── Extracted entries ──

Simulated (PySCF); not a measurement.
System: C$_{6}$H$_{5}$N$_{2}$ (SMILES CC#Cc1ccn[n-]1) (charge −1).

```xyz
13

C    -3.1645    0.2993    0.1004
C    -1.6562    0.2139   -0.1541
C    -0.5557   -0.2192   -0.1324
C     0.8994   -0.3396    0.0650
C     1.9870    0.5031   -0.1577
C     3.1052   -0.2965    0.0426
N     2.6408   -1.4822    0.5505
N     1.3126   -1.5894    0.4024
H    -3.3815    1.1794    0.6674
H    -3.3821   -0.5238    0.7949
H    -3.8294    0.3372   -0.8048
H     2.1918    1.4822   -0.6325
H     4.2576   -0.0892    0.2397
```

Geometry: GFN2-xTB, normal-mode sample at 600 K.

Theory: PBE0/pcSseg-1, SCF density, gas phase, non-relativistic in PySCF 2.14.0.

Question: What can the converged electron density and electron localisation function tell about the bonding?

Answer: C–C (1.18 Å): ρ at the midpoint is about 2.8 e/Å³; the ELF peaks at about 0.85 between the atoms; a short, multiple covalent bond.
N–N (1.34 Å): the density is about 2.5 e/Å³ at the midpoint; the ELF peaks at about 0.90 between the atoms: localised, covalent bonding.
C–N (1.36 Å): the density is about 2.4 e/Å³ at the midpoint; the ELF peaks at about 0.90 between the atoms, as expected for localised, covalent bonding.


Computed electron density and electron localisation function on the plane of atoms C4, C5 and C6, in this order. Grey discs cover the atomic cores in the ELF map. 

───

Return, exactly, the lines from the first line of the records above to the line containing "Theory: PBE0/pcSseg-1, SCF", both included.

» Exercise output:
Simulated (PySCF); not a measurement.
System: C$_{6}$H$_{5}$N$_{2}$ (SMILES CC#Cc1ccn[n-]1) (charge −1).

```xyz
13

C    -3.1645    0.2993    0.1004
C    -1.6562    0.2139   -0.1541
C    -0.5557   -0.2192   -0.1324
C     0.8994   -0.3396    0.0650
C     1.9870    0.5031   -0.1577
C     3.1052   -0.2965    0.0426
N     2.6408   -1.4822    0.5505
N     1.3126   -1.5894    0.4024
H    -3.3815    1.1794    0.6674
H    -3.3821   -0.5238    0.7949
H    -3.8294    0.3372   -0.8048
H     2.1918    1.4822   -0.6325
H     4.2576   -0.0892    0.2397
```

Geometry: GFN2-xTB, normal-mode sample at 600 K.

Theory: PBE0/pcSseg-1, SCF density, gas phase, non-relativistic in PySCF 2.14.0.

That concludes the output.